→ WORK ITEM: Write out the entries below exactly, from the first line to the one with "What does this", both ends included.

→ EXTRACTED INFORMATION:
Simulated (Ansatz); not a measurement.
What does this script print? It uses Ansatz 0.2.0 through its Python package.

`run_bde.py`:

→ RESPONSE AREA:
Simulated (Ansatz); not a measurement.
What does this script print? It uses Ansatz 0.2.0 through its Python package.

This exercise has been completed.